Work task =
Output only the lines from the start of the entries through the line holding "P 4 | 4.82 |". Each line must match the original exactly.

'''

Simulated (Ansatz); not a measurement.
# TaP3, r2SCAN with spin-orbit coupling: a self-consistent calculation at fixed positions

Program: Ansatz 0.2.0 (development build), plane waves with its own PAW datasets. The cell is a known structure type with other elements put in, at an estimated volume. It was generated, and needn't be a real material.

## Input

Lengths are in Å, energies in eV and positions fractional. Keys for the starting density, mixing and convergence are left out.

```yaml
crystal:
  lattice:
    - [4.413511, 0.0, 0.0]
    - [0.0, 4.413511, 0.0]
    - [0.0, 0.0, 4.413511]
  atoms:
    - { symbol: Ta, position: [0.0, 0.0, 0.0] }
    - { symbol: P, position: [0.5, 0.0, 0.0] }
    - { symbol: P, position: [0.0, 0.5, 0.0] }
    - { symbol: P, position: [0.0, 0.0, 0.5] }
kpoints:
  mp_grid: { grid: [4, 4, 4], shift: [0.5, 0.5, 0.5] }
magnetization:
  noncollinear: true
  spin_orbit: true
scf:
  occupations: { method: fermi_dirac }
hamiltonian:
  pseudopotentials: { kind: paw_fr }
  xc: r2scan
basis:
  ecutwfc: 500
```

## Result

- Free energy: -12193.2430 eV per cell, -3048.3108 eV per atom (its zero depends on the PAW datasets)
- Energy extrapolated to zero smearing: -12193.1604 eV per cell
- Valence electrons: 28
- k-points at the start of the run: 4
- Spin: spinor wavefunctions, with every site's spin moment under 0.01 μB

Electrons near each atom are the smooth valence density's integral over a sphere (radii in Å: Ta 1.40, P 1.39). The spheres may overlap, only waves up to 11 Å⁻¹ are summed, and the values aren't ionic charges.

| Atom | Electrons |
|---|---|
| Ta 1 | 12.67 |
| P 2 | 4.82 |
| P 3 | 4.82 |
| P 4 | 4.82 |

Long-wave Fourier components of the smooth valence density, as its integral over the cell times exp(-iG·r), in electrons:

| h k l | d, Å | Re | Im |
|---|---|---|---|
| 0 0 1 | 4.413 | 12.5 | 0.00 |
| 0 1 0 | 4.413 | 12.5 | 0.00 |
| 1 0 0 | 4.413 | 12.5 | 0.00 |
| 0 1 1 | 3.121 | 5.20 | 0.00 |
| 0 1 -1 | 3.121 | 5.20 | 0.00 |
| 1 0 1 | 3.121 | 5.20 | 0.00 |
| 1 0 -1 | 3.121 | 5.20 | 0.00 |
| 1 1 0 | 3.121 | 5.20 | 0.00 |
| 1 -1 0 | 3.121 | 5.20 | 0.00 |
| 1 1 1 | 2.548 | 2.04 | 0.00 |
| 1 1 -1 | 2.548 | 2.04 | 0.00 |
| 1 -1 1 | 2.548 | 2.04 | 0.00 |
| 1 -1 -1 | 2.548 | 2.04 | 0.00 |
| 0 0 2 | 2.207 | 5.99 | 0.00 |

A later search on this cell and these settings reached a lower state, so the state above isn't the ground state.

'''

Written reply =
Simulated (Ansatz); not a measurement.
# TaP3, r2SCAN with spin-orbit coupling: a self-consistent calculation at fixed positions

Program: Ansatz 0.2.0 (development build), plane waves with its own PAW datasets. The cell is a known structure type with other elements put in, at an estimated volume. It was generated, and needn't be a real material.

## Input

Lengths are in Å, energies in eV and positions fractional. Keys for the starting density, mixing and convergence are left out.

```yaml
crystal:
  lattice:
    - [4.413511, 0.0, 0.0]
    - [0.0, 4.413511, 0.0]
    - [0.0, 0.0, 4.413511]
  atoms:
    - { symbol: Ta, position: [0.0, 0.0, 0.0] }
    - { symbol: P, position: [0.5, 0.0, 0.0] }
    - { symbol: P, position: [0.0, 0.5, 0.0] }
    - { symbol: P, position: [0.0, 0.0, 0.5] }
kpoints:
  mp_grid: { grid: [4, 4, 4], shift: [0.5, 0.5, 0.5] }
magnetization:
  noncollinear: true
  spin_orbit: true
scf:
  occupations: { method: fermi_dirac }
hamiltonian:
  pseudopotentials: { kind: paw_fr }
  xc: r2scan
basis:
  ecutwfc: 500
```

## Result

- Free energy: -12193.2430 eV per cell, -3048.3108 eV per atom (its zero depends on the PAW datasets)
- Energy extrapolated to zero smearing: -12193.1604 eV per cell
- Valence electrons: 28
- k-points at the start of the run: 4
- Spin: spinor wavefunctions, with every site's spin moment under 0.01 μB

Electrons near each atom are the smooth valence density's integral over a sphere (radii in Å: Ta 1.40, P 1.39). The spheres may overlap, only waves up to 11 Å⁻¹ are summed, and the values aren't ionic charges.

| Atom | Electrons |
|---|---|
| Ta 1 | 12.67 |
| P 2 | 4.82 |
| P 3 | 4.82 |
| P 4 | 4.82 |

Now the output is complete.